Required action:
Every record below should be printed exactly as it appears.

Recorded information:
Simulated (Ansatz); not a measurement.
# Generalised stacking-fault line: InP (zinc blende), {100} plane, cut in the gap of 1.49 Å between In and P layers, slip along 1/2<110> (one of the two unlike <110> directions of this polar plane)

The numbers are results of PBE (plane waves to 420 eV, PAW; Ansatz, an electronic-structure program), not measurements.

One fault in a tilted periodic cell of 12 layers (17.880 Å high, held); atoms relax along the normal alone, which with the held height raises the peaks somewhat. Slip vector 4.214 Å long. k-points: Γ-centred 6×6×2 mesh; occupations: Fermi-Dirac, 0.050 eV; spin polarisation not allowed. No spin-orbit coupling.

Reply:
Simulated (Ansatz); not a measurement.
# Generalised stacking-fault line: InP (zinc blende), {100} plane, cut in the gap of 1.49 Å between In and P layers, slip along 1/2<110> (one of the two unlike <110> directions of this polar plane)

The numbers are results of PBE (plane waves to 420 eV, PAW; Ansatz, an electronic-structure program), not measurements.

One fault in a tilted periodic cell of 12 layers (17.880 Å high, held); atoms relax along the normal alone, which with the held height raises the peaks somewhat. Slip vector 4.214 Å long. k-points: Γ-centred 6×6×2 mesh; occupations: Fermi-Dirac, 0.050 eV; spin polarisation not allowed. No spin-orbit coupling.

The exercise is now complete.